■ **TASK ITEM**:
Write out the entries once more, exactly as they appear.

☆ ☆ ☆ ☆ ☆ ☆ ☆

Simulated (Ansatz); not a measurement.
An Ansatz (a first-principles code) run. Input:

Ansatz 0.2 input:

☆ ☆ ☆ ☆ ☆ ☆ ☆

■ **EXERCISE RESPONSE**:
Simulated (Ansatz); not a measurement.
An Ansatz (a first-principles code) run. Input:

Ansatz 0.2 input:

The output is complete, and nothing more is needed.